↓

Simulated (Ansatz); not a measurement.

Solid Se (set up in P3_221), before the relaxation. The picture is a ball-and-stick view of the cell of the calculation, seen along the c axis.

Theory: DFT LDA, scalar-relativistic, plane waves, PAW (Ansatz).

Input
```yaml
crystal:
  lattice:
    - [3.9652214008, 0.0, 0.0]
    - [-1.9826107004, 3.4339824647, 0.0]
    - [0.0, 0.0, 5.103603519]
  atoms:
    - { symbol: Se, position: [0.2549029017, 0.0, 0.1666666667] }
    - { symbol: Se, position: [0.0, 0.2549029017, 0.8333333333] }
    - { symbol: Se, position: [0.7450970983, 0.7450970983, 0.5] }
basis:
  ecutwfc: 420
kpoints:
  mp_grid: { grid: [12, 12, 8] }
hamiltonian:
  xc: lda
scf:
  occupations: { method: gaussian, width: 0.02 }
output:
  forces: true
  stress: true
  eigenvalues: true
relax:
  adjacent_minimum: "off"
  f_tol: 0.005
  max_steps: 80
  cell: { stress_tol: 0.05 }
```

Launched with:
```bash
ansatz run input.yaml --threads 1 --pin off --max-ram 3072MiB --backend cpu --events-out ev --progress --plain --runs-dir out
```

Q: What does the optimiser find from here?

↑

(ASSIGNED TASK): Your output should consist solely of the lines from the beginning of the entries through the line containing "Theory: DFT LDA, scalar-relativistic, plane", reproduced exactly.

(PROBLEM SOLUTION):
Simulated (Ansatz); not a measurement.

Solid Se (set up in P3_221), before the relaxation. The picture is a ball-and-stick view of the cell of the calculation, seen along the c axis.

Theory: DFT LDA, scalar-relativistic, plane waves, PAW (Ansatz).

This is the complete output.